Assignment -
Copy the records below exactly as they appear.

_ _ _

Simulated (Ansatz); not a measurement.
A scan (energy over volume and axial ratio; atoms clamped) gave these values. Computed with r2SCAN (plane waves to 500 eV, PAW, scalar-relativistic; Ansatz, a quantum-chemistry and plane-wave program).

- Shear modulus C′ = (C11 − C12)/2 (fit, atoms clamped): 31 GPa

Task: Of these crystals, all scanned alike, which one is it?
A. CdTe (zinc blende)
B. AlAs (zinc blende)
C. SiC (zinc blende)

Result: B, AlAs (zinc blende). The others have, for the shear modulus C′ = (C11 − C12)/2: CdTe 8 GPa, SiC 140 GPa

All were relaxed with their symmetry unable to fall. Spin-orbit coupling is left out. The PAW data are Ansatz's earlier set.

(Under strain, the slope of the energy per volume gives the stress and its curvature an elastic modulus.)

_ _ _

Exercise answer -
Simulated (Ansatz); not a measurement.
A scan (energy over volume and axial ratio; atoms clamped) gave these values. Computed with r2SCAN (plane waves to 500 eV, PAW, scalar-relativistic; Ansatz, a quantum-chemistry and plane-wave program).

- Shear modulus C′ = (C11 − C12)/2 (fit, atoms clamped): 31 GPa

Task: Of these crystals, all scanned alike, which one is it?
A. CdTe (zinc blende)
B. AlAs (zinc blende)
C. SiC (zinc blende)

Result: B, AlAs (zinc blende). The others have, for the shear modulus C′ = (C11 − C12)/2: CdTe 8 GPa, SiC 140 GPa

All were relaxed with their symmetry unable to fall. Spin-orbit coupling is left out. The PAW data are Ansatz's earlier set.

(Under strain, the slope of the energy per volume gives the stress and its curvature an elastic modulus.)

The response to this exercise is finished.